» **INFORMATION**
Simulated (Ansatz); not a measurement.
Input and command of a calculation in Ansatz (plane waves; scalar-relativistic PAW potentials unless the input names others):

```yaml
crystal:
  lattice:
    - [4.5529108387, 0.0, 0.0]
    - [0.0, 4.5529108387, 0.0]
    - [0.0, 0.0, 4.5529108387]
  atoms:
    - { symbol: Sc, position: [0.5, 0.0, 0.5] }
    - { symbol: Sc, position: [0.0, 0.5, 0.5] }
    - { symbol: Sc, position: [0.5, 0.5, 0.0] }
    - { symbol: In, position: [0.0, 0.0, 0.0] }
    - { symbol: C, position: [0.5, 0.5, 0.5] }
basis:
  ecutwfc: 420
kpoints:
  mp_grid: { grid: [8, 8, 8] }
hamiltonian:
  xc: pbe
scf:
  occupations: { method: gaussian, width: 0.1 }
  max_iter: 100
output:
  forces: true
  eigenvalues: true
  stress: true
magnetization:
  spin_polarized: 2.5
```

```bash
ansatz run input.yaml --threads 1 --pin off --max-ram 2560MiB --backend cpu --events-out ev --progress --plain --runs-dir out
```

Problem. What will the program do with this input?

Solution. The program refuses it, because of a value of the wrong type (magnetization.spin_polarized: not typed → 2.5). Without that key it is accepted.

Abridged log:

» **WORK ORDER**
The records above must be repeated exactly, every one of them.

» **EXERCISE ANSWER**
Simulated (Ansatz); not a measurement.
Input and command of a calculation in Ansatz (plane waves; scalar-relativistic PAW potentials unless the input names others):

```yaml
crystal:
  lattice:
    - [4.5529108387, 0.0, 0.0]
    - [0.0, 4.5529108387, 0.0]
    - [0.0, 0.0, 4.5529108387]
  atoms:
    - { symbol: Sc, position: [0.5, 0.0, 0.5] }
    - { symbol: Sc, position: [0.0, 0.5, 0.5] }
    - { symbol: Sc, position: [0.5, 0.5, 0.0] }
    - { symbol: In, position: [0.0, 0.0, 0.0] }
    - { symbol: C, position: [0.5, 0.5, 0.5] }
basis:
  ecutwfc: 420
kpoints:
  mp_grid: { grid: [8, 8, 8] }
hamiltonian:
  xc: pbe
scf:
  occupations: { method: gaussian, width: 0.1 }
  max_iter: 100
output:
  forces: true
  eigenvalues: true
  stress: true
magnetization:
  spin_polarized: 2.5
```

```bash
ansatz run input.yaml --threads 1 --pin off --max-ram 2560MiB --backend cpu --events-out ev --progress --plain --runs-dir out
```

Problem. What will the program do with this input?

Solution. The program refuses it, because of a value of the wrong type (magnetization.spin_polarized: not typed → 2.5). Without that key it is accepted.

Abridged log:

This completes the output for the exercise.